■ Work task ■
Below are several entries. Transcribe exactly those lines that fall from the one with "71.02 | -0.12 |" through the one with "the fit, 0.11.", end lines included.

────

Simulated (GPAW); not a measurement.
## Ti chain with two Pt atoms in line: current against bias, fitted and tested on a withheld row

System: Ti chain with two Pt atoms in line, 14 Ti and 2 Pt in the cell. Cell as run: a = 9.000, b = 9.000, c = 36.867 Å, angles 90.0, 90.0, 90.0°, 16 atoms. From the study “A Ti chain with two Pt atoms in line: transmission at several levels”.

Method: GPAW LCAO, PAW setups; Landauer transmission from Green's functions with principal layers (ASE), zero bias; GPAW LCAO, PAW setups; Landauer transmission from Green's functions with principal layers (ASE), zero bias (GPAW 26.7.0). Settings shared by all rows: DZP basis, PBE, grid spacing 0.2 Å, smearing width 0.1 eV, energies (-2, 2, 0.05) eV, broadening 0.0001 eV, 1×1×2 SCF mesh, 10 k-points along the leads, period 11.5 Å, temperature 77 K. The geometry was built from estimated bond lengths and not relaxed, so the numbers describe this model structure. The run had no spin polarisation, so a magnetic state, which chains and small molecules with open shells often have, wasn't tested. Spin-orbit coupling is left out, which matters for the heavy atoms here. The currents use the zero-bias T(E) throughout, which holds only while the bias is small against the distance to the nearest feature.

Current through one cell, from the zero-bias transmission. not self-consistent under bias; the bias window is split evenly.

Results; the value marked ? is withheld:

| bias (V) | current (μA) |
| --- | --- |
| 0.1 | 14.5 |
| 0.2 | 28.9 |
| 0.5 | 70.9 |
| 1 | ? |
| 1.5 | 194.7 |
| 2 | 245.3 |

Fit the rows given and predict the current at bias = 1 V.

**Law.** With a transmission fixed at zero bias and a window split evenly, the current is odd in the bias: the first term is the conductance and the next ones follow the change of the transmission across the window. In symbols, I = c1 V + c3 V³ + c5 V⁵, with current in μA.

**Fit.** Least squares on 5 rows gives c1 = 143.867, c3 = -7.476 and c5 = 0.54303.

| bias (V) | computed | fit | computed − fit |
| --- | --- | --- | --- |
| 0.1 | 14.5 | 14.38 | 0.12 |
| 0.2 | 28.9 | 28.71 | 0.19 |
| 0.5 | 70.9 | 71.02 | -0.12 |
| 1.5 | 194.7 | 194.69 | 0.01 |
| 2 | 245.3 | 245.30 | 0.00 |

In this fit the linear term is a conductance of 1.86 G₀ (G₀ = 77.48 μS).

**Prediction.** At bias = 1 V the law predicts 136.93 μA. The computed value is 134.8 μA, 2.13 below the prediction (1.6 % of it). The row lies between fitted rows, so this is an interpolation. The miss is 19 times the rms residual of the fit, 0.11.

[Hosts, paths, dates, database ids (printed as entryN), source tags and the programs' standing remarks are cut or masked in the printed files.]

────

■ Answer space ■
| 0.5 | 70.9 | 71.02 | -0.12 |
| 1.5 | 194.7 | 194.69 | 0.01 |
| 2 | 245.3 | 245.30 | 0.00 |

In this fit the linear term is a conductance of 1.86 G₀ (G₀ = 77.48 μS).

**Prediction.** At bias = 1 V the law predicts 136.93 μA. The computed value is 134.8 μA, 2.13 below the prediction (1.6 % of it). The row lies between fitted rows, so this is an interpolation. The miss is 19 times the rms residual of the fit, 0.11.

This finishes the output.